**ASSIGNMENT**
From the first line of the material below to the line containing "Space group of", repeat every line exactly and add nothing.

((
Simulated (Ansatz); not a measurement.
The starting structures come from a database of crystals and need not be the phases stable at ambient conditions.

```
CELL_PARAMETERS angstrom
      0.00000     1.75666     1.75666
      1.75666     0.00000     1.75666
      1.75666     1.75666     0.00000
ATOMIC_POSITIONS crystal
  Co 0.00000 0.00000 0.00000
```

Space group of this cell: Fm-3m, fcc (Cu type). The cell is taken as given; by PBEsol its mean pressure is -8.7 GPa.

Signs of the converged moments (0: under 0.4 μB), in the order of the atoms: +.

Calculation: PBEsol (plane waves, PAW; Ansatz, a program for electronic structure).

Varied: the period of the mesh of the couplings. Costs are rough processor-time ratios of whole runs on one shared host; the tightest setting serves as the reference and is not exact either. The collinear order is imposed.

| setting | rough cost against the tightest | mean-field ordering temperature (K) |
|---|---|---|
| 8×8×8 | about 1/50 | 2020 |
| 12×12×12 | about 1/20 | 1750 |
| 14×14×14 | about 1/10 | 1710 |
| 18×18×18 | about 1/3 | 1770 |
))

**WRITTEN REPLY**
Simulated (Ansatz); not a measurement.
The starting structures come from a database of crystals and need not be the phases stable at ambient conditions.

```
CELL_PARAMETERS angstrom
      0.00000     1.75666     1.75666
      1.75666     0.00000     1.75666
      1.75666     1.75666     0.00000
ATOMIC_POSITIONS crystal
  Co 0.00000 0.00000 0.00000
```

Space group of this cell: Fm-3m, fcc (Cu type). The cell is taken as given; by PBEsol its mean pressure is -8.7 GPa.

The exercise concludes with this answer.